###
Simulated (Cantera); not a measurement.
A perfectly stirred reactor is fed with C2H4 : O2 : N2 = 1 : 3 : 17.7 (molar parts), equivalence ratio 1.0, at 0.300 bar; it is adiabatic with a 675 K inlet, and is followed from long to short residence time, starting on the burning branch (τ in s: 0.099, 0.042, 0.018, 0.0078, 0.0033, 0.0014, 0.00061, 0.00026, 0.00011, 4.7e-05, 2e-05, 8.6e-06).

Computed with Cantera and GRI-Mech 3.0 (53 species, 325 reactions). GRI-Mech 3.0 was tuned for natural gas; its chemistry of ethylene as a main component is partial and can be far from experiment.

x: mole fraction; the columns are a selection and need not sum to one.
###

When you repeat the lines, start with the first line of the material and end with the line that contains "A perfectly stirred", keeping both and reproducing each exactly, with nothing added.

Simulated (Cantera); not a measurement.
A perfectly stirred reactor is fed with C2H4 : O2 : N2 = 1 : 3 : 17.7 (molar parts), equivalence ratio 1.0, at 0.300 bar; it is adiabatic with a 675 K inlet, and is followed from long to short residence time, starting on the burning branch (τ in s: 0.099, 0.042, 0.018, 0.0078, 0.0033, 0.0014, 0.00061, 0.00026, 0.00011, 4.7e-05, 2e-05, 8.6e-06).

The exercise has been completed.